Activity.
Only the lines below from the one containing "(1) 22.72 Å³/atom." to the one containing "(2) P-4m2 (No. 115)." should be repeated, both included and unchanged.

::: Given entries
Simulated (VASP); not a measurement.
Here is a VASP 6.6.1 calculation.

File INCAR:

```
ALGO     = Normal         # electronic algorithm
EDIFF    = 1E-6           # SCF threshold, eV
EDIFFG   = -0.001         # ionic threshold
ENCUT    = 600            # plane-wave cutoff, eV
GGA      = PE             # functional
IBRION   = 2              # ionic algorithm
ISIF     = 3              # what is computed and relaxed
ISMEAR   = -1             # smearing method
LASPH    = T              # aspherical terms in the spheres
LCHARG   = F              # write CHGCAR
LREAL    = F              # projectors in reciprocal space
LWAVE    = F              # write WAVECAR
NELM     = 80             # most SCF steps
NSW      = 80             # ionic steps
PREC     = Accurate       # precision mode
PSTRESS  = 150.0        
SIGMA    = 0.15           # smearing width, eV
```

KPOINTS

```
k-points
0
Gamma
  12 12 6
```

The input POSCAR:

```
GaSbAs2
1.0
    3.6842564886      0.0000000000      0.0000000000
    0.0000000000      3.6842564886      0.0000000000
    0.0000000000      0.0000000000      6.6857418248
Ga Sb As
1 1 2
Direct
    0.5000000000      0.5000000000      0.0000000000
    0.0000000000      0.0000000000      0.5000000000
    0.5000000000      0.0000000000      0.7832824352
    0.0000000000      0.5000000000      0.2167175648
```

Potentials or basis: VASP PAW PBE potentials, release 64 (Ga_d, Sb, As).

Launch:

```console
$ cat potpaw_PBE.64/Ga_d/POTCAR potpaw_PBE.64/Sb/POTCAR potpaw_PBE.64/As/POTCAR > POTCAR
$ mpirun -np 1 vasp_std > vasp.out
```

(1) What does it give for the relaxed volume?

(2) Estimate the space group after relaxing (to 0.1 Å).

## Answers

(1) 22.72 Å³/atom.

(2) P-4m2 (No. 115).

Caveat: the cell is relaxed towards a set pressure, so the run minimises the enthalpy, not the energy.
::::::

Problem solution.
(1) 22.72 Å³/atom.

(2) P-4m2 (No. 115).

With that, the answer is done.